■ Dataset records:
+++

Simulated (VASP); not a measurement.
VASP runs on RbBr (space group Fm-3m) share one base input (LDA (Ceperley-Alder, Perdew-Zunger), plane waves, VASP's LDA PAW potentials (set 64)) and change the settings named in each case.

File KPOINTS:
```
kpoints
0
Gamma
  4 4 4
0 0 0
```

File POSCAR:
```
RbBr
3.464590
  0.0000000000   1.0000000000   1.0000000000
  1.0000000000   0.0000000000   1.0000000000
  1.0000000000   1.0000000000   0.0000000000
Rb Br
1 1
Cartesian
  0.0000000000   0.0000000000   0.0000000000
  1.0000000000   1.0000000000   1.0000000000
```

+++

■ Work task:
Restate the data above word for word. Leave nothing out.

■ Task solution:
Simulated (VASP); not a measurement.
VASP runs on RbBr (space group Fm-3m) share one base input (LDA (Ceperley-Alder, Perdew-Zunger), plane waves, VASP's LDA PAW potentials (set 64)) and change the settings named in each case.

File KPOINTS:
```
kpoints
0
Gamma
  4 4 4
0 0 0
```

File POSCAR:
```
RbBr
3.464590
  0.0000000000   1.0000000000   1.0000000000
  1.0000000000   0.0000000000   1.0000000000
  1.0000000000   1.0000000000   0.0000000000
Rb Br
1 1
Cartesian
  0.0000000000   0.0000000000   0.0000000000
  1.0000000000   1.0000000000   1.0000000000
```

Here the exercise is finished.